Exercise
Beneath this instruction is a listing. Transcribe from it only the stretch from the line with "A convergence study" through the line with "The numbers are", both end lines included, exactly as written.

Provided records
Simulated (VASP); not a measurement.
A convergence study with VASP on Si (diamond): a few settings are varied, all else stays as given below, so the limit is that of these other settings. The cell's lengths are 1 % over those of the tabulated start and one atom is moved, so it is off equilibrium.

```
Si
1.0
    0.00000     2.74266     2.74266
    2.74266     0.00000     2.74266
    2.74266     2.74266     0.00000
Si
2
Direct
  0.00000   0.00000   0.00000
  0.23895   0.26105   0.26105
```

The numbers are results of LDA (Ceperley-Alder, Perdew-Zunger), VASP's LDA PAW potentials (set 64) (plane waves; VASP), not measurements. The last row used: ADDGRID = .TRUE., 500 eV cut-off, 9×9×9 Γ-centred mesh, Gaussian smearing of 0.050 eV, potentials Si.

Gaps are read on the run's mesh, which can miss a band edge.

Task response
A convergence study with VASP on Si (diamond): a few settings are varied, all else stays as given below, so the limit is that of these other settings. The cell's lengths are 1 % over those of the tabulated start and one atom is moved, so it is off equilibrium.

```
Si
1.0
    0.00000     2.74266     2.74266
    2.74266     0.00000     2.74266
    2.74266     2.74266     0.00000
Si
2
Direct
  0.00000   0.00000   0.00000
  0.23895   0.26105   0.26105
```

The numbers are results of LDA (Ceperley-Alder, Perdew-Zunger), VASP's LDA PAW potentials (set 64) (plane waves; VASP), not measurements. The last row used: ADDGRID = .TRUE., 500 eV cut-off, 9×9×9 Γ-centred mesh, Gaussian smearing of 0.050 eV, potentials Si.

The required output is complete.